Source information section start

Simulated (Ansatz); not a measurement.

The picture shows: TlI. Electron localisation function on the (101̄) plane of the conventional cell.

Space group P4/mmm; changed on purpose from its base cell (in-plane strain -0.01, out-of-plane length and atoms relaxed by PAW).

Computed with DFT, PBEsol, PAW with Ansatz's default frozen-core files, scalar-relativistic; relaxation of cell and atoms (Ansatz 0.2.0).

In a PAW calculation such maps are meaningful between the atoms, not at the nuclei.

Source information section end

- _Work request_
All of the lines above should be returned exactly as written.

- _Response box_
Simulated (Ansatz); not a measurement.

The picture shows: TlI. Electron localisation function on the (101̄) plane of the conventional cell.

Space group P4/mmm; changed on purpose from its base cell (in-plane strain -0.01, out-of-plane length and atoms relaxed by PAW).

Computed with DFT, PBEsol, PAW with Ansatz's default frozen-core files, scalar-relativistic; relaxation of cell and atoms (Ansatz 0.2.0).

In a PAW calculation such maps are meaningful between the atoms, not at the nuclei.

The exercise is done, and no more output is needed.